BEGIN SUPPLIED INFORMATION
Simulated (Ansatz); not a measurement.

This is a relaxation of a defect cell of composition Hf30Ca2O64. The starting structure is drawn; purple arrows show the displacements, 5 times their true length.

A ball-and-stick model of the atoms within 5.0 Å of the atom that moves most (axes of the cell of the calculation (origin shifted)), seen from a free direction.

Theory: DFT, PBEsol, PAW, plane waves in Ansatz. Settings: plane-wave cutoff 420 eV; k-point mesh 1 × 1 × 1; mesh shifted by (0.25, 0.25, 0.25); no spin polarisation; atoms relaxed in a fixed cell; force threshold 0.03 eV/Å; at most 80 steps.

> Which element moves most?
END SUPPLIED INFORMATION

WORK ITEM: Each record above should be given again exactly as it appears.

ANSWER BOX:
Simulated (Ansatz); not a measurement.

This is a relaxation of a defect cell of composition Hf30Ca2O64. The starting structure is drawn; purple arrows show the displacements, 5 times their true length.

A ball-and-stick model of the atoms within 5.0 Å of the atom that moves most (axes of the cell of the calculation (origin shifted)), seen from a free direction.

Theory: DFT, PBEsol, PAW, plane waves in Ansatz. Settings: plane-wave cutoff 420 eV; k-point mesh 1 × 1 × 1; mesh shifted by (0.25, 0.25, 0.25); no spin polarisation; atoms relaxed in a fixed cell; force threshold 0.03 eV/Å; at most 80 steps.

> Which element moves most?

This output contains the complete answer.